> **WORK INSTRUCTION**: Beginning at the top of the listing, repeat each line exactly until the line with "Gaps computed with" has been repeated too.

───

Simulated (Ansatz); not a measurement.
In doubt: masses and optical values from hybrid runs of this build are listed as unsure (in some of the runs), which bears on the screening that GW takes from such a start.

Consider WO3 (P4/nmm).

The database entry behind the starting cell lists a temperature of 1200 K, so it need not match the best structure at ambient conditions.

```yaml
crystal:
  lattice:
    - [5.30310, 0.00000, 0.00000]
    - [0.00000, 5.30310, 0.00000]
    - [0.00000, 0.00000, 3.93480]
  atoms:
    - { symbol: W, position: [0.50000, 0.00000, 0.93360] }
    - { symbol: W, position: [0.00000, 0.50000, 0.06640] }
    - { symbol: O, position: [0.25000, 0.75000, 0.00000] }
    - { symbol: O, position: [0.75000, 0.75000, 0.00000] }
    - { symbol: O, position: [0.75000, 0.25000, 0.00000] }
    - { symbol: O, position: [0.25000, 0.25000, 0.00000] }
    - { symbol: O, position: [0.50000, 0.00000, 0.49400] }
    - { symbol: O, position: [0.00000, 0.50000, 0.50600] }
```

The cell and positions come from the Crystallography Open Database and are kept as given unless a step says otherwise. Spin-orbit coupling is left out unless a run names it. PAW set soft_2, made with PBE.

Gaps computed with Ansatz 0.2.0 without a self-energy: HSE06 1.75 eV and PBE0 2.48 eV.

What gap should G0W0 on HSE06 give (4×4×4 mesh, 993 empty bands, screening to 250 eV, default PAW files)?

───

> **TASK ANSWER**:
Simulated (Ansatz); not a measurement.
In doubt: masses and optical values from hybrid runs of this build are listed as unsure (in some of the runs), which bears on the screening that GW takes from such a start.

Consider WO3 (P4/nmm).

The database entry behind the starting cell lists a temperature of 1200 K, so it need not match the best structure at ambient conditions.

```yaml
crystal:
  lattice:
    - [5.30310, 0.00000, 0.00000]
    - [0.00000, 5.30310, 0.00000]
    - [0.00000, 0.00000, 3.93480]
  atoms:
    - { symbol: W, position: [0.50000, 0.00000, 0.93360] }
    - { symbol: W, position: [0.00000, 0.50000, 0.06640] }
    - { symbol: O, position: [0.25000, 0.75000, 0.00000] }
    - { symbol: O, position: [0.75000, 0.75000, 0.00000] }
    - { symbol: O, position: [0.75000, 0.25000, 0.00000] }
    - { symbol: O, position: [0.25000, 0.25000, 0.00000] }
    - { symbol: O, position: [0.50000, 0.00000, 0.49400] }
    - { symbol: O, position: [0.00000, 0.50000, 0.50600] }
```

The cell and positions come from the Crystallography Open Database and are kept as given unless a step says otherwise. Spin-orbit coupling is left out unless a run names it. PAW set soft_2, made with PBE.

Gaps computed with Ansatz 0.2.0 without a self-energy: HSE06 1.75 eV and PBE0 2.48 eV.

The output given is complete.